■ Data supplied
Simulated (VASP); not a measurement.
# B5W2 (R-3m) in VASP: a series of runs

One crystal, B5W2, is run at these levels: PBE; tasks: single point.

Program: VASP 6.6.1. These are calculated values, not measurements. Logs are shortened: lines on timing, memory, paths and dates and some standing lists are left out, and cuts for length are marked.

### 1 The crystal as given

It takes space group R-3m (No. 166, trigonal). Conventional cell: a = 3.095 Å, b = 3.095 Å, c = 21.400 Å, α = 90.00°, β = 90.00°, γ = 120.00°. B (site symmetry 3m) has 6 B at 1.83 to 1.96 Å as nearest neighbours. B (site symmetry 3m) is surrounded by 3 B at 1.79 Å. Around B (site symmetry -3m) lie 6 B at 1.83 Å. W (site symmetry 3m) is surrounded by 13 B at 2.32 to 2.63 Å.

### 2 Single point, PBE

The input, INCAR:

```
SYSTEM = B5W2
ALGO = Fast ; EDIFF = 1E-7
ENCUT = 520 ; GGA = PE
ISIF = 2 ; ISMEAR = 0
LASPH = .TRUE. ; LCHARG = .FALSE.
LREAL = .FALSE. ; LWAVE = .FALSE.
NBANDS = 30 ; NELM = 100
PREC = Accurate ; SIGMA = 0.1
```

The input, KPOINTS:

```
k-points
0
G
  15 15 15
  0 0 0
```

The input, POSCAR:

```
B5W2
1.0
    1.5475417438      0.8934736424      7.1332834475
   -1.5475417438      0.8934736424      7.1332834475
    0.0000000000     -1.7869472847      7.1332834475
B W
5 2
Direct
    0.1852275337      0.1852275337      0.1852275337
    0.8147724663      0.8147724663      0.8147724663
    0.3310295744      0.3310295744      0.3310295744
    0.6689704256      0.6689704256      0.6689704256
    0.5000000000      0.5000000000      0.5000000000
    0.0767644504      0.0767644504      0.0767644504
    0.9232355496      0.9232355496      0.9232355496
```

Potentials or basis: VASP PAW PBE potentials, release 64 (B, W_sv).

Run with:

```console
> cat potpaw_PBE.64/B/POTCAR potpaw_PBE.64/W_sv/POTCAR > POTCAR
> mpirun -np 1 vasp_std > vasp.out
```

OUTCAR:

■ Work item
Only the lines above, from the first through the one holding "### 1 The crystal as given", are to be output, and they must be copied exactly.

■ Answer space
Simulated (VASP); not a measurement.
# B5W2 (R-3m) in VASP: a series of runs

One crystal, B5W2, is run at these levels: PBE; tasks: single point.

Program: VASP 6.6.1. These are calculated values, not measurements. Logs are shortened: lines on timing, memory, paths and dates and some standing lists are left out, and cuts for length are marked.

### 1 The crystal as given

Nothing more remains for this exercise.